_DATA SECTION_:
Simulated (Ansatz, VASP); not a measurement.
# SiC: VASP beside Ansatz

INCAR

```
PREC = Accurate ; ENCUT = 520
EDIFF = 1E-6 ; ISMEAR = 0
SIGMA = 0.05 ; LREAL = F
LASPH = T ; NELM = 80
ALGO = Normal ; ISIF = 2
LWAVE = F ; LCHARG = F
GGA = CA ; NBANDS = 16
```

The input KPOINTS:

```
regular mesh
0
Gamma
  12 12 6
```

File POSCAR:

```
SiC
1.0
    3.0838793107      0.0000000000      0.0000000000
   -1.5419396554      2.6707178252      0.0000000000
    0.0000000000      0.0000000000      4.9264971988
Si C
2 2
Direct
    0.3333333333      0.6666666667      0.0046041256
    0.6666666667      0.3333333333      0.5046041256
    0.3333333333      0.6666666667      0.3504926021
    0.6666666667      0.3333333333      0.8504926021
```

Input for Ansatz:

_EXERCISE_: Write the entries out once more, exactly as given.

_RESPONSE_:
Simulated (Ansatz, VASP); not a measurement.
# SiC: VASP beside Ansatz

INCAR

```
PREC = Accurate ; ENCUT = 520
EDIFF = 1E-6 ; ISMEAR = 0
SIGMA = 0.05 ; LREAL = F
LASPH = T ; NELM = 80
ALGO = Normal ; ISIF = 2
LWAVE = F ; LCHARG = F
GGA = CA ; NBANDS = 16
```

The input KPOINTS:

```
regular mesh
0
Gamma
  12 12 6
```

File POSCAR:

```
SiC
1.0
    3.0838793107      0.0000000000      0.0000000000
   -1.5419396554      2.6707178252      0.0000000000
    0.0000000000      0.0000000000      4.9264971988
Si C
2 2
Direct
    0.3333333333      0.6666666667      0.0046041256
    0.6666666667      0.3333333333      0.5046041256
    0.3333333333      0.6666666667      0.3504926021
    0.6666666667      0.3333333333      0.8504926021
```

Input for Ansatz:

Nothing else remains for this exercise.